Requirement:
Please write out exactly the lines of the data below from the line holding "This is the PBE-relaxed structure." through the line holding "Space group F-43m", and leave out the rest.

Data listing:
========================================

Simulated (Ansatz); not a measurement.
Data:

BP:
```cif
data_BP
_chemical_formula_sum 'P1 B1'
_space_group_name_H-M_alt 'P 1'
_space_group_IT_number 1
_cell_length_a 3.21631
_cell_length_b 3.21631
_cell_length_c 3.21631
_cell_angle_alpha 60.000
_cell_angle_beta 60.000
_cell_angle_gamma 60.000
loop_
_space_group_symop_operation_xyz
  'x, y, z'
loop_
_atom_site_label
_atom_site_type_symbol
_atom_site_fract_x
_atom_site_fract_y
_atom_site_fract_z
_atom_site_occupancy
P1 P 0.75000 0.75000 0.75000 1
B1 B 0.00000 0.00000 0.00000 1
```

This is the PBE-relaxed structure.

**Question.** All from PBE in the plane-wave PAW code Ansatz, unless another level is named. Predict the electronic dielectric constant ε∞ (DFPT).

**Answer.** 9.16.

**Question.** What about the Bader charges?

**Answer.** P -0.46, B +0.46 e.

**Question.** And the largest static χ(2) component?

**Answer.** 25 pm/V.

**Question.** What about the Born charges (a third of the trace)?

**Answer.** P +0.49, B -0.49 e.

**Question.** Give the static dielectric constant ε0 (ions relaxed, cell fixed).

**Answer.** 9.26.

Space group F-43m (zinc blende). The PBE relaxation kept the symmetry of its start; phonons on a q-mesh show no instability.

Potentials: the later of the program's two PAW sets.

========================================

Written response:
This is the PBE-relaxed structure.

**Question.** All from PBE in the plane-wave PAW code Ansatz, unless another level is named. Predict the electronic dielectric constant ε∞ (DFPT).

**Answer.** 9.16.

**Question.** What about the Bader charges?

**Answer.** P -0.46, B +0.46 e.

**Question.** And the largest static χ(2) component?

**Answer.** 25 pm/V.

**Question.** What about the Born charges (a third of the trace)?

**Answer.** P +0.49, B -0.49 e.

**Question.** Give the static dielectric constant ε0 (ions relaxed, cell fixed).

**Answer.** 9.26.

Space group F-43m (zinc blende). The PBE relaxation kept the symmetry of its start; phonons on a q-mesh show no instability.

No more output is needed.